**Task item**
Please give back, word for word, each line from the start of the entries through the one in which "The run was" is found.

**Extracted entries**
□ □ □ □ □ □ □

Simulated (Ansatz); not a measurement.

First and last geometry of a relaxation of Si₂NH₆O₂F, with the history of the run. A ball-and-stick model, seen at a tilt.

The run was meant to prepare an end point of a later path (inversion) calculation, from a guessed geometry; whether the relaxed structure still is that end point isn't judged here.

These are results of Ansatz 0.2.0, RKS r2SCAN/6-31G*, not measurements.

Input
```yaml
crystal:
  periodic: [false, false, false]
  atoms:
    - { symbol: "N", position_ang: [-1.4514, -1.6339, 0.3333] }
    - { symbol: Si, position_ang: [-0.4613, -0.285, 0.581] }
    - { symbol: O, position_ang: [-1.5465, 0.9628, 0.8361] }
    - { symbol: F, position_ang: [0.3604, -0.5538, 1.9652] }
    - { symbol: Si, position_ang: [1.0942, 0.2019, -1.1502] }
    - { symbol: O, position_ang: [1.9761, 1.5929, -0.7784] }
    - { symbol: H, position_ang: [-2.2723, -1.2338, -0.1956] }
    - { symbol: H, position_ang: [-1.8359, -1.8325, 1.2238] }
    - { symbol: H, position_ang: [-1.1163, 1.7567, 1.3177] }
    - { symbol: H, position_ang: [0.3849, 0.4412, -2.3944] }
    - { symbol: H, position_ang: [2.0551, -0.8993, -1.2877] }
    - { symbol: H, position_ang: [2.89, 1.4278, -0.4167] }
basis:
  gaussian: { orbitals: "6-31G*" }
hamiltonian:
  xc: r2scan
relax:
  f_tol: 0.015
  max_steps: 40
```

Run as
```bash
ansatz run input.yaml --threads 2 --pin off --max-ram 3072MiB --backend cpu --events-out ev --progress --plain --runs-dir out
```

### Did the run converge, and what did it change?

□ □ □ □ □ □ □

**Response**
Simulated (Ansatz); not a measurement.

First and last geometry of a relaxation of Si₂NH₆O₂F, with the history of the run. A ball-and-stick model, seen at a tilt.

The run was meant to prepare an end point of a later path (inversion) calculation, from a guessed geometry; whether the relaxed structure still is that end point isn't judged here.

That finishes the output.